#### [EXTRACTED DATA]
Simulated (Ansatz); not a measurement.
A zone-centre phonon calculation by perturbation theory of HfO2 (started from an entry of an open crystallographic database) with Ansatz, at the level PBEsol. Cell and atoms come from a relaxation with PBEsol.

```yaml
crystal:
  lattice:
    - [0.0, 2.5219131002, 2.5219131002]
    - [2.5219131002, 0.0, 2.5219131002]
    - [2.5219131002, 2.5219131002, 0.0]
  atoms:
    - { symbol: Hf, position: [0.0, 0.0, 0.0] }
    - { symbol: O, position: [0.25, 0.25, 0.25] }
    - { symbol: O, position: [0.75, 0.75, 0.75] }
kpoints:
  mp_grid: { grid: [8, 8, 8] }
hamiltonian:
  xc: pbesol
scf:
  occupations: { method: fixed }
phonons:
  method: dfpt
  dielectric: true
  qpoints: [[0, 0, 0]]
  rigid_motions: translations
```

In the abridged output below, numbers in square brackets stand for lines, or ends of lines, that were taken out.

#### [WORK ORDER]
Transcribe all of the entries without alteration.

#### [TASK RESPONSE]
Simulated (Ansatz); not a measurement.
A zone-centre phonon calculation by perturbation theory of HfO2 (started from an entry of an open crystallographic database) with Ansatz, at the level PBEsol. Cell and atoms come from a relaxation with PBEsol.

```yaml
crystal:
  lattice:
    - [0.0, 2.5219131002, 2.5219131002]
    - [2.5219131002, 0.0, 2.5219131002]
    - [2.5219131002, 2.5219131002, 0.0]
  atoms:
    - { symbol: Hf, position: [0.0, 0.0, 0.0] }
    - { symbol: O, position: [0.25, 0.25, 0.25] }
    - { symbol: O, position: [0.75, 0.75, 0.75] }
kpoints:
  mp_grid: { grid: [8, 8, 8] }
hamiltonian:
  xc: pbesol
scf:
  occupations: { method: fixed }
phonons:
  method: dfpt
  dielectric: true
  qpoints: [[0, 0, 0]]
  rigid_motions: translations
```

In the abridged output below, numbers in square brackets stand for lines, or ends of lines, that were taken out.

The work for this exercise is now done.